* EXERCISE:
Your output must match the records below character for character.

* DATASET ENTRIES:
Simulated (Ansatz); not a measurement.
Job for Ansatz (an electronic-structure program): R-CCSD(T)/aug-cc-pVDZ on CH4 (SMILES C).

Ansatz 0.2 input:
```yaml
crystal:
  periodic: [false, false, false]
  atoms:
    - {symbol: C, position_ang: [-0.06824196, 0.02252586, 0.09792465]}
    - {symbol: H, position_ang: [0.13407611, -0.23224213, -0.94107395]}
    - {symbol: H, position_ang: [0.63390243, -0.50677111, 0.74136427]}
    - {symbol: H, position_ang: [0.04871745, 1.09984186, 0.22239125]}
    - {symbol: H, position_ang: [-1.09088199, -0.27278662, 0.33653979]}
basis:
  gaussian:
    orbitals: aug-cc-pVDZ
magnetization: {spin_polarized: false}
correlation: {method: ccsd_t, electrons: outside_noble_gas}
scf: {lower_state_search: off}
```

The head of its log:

* EXERCISE RESULT:
Simulated (Ansatz); not a measurement.
Job for Ansatz (an electronic-structure program): R-CCSD(T)/aug-cc-pVDZ on CH4 (SMILES C).

Ansatz 0.2 input:
```yaml
crystal:
  periodic: [false, false, false]
  atoms:
    - {symbol: C, position_ang: [-0.06824196, 0.02252586, 0.09792465]}
    - {symbol: H, position_ang: [0.13407611, -0.23224213, -0.94107395]}
    - {symbol: H, position_ang: [0.63390243, -0.50677111, 0.74136427]}
    - {symbol: H, position_ang: [0.04871745, 1.09984186, 0.22239125]}
    - {symbol: H, position_ang: [-1.09088199, -0.27278662, 0.33653979]}
basis:
  gaussian:
    orbitals: aug-cc-pVDZ
magnetization: {spin_polarized: false}
correlation: {method: ccsd_t, electrons: outside_noble_gas}
scf: {lower_state_search: off}
```

The head of its log:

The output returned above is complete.